━━━━━━━━━━━━━━━━━━━━
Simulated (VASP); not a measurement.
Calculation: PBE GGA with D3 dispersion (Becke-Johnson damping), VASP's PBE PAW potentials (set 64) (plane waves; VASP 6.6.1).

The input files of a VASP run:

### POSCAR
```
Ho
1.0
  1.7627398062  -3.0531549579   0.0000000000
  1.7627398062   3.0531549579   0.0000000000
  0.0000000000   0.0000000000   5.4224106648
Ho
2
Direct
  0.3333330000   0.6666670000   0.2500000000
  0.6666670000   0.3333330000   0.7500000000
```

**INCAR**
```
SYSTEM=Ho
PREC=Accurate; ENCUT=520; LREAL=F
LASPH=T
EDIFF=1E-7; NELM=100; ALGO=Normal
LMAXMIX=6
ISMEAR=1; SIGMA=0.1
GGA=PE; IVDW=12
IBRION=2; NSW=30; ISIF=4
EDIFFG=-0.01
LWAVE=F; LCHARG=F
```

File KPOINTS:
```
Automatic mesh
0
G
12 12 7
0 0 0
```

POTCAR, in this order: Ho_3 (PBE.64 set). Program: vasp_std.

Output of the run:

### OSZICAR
━━━━━━━━━━━━━━━━━━━━

= ASSIGNED TASK =
Among the records above, repeat exactly the line with "POTCAR, in this", the line with "Output of the", and every line in between, and only those.

= RESPONSE AREA =
POTCAR, in this order: Ho_3 (PBE.64 set). Program: vasp_std.

Output of the run:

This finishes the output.